### Required action
Each entry below is to be duplicated precisely.

------------

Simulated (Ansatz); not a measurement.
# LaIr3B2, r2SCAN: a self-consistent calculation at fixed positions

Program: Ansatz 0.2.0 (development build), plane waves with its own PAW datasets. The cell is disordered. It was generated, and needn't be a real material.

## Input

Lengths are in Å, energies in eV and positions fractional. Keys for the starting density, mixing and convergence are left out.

------------

### Worked solution
Simulated (Ansatz); not a measurement.
# LaIr3B2, r2SCAN: a self-consistent calculation at fixed positions

Program: Ansatz 0.2.0 (development build), plane waves with its own PAW datasets. The cell is disordered. It was generated, and needn't be a real material.

## Input

Lengths are in Å, energies in eV and positions fractional. Keys for the starting density, mixing and convergence are left out.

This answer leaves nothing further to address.